= Data supplied =
╔══

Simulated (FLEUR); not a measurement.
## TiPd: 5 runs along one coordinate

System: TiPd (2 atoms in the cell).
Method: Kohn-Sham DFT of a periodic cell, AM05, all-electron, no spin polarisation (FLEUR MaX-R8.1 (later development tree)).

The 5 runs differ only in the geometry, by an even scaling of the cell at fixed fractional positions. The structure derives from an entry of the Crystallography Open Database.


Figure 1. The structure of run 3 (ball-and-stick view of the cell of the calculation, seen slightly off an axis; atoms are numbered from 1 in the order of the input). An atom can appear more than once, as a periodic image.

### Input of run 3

╚══

= Work order =
Transcribe all the entries exactly, as they stand.

= Task response =
Simulated (FLEUR); not a measurement.
## TiPd: 5 runs along one coordinate

System: TiPd (2 atoms in the cell).
Method: Kohn-Sham DFT of a periodic cell, AM05, all-electron, no spin polarisation (FLEUR MaX-R8.1 (later development tree)).

The 5 runs differ only in the geometry, by an even scaling of the cell at fixed fractional positions. The structure derives from an entry of the Crystallography Open Database.


Figure 1. The structure of run 3 (ball-and-stick view of the cell of the calculation, seen slightly off an axis; atoms are numbered from 1 in the order of the input). An atom can appear more than once, as a periodic image.

### Input of run 3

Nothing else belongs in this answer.